Data supplied:
- - - - -
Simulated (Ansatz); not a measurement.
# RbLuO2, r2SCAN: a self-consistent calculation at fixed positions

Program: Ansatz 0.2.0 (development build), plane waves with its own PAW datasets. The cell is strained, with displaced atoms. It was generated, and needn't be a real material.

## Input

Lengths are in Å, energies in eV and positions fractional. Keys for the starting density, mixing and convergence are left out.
- - - - -

Work order: Repeat the data exactly as it was given above.

Problem solution:
Simulated (Ansatz); not a measurement.
# RbLuO2, r2SCAN: a self-consistent calculation at fixed positions

Program: Ansatz 0.2.0 (development build), plane waves with its own PAW datasets. The cell is strained, with displaced atoms. It was generated, and needn't be a real material.

## Input

Lengths are in Å, energies in eV and positions fractional. Keys for the starting density, mixing and convergence are left out.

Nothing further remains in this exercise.